Start of SUPPLIED DATA

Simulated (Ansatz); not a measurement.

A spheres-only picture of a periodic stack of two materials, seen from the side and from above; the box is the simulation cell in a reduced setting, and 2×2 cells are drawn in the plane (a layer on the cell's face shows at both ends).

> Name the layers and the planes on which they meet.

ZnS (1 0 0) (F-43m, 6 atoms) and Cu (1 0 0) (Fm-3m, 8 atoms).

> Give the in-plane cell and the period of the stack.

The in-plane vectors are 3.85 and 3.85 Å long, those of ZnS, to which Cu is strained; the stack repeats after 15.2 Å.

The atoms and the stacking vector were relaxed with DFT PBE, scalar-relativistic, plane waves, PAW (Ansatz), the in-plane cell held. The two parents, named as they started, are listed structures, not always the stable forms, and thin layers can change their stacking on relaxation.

End of SUPPLIED DATA

In the listing above, reproduce the first line and each one after it through the line that contains "The in-plane vectors".

● EXPECTED ANSWER
Simulated (Ansatz); not a measurement.

A spheres-only picture of a periodic stack of two materials, seen from the side and from above; the box is the simulation cell in a reduced setting, and 2×2 cells are drawn in the plane (a layer on the cell's face shows at both ends).

> Name the layers and the planes on which they meet.

ZnS (1 0 0) (F-43m, 6 atoms) and Cu (1 0 0) (Fm-3m, 8 atoms).

> Give the in-plane cell and the period of the stack.

The in-plane vectors are 3.85 and 3.85 Å long, those of ZnS, to which Cu is strained; the stack repeats after 15.2 Å.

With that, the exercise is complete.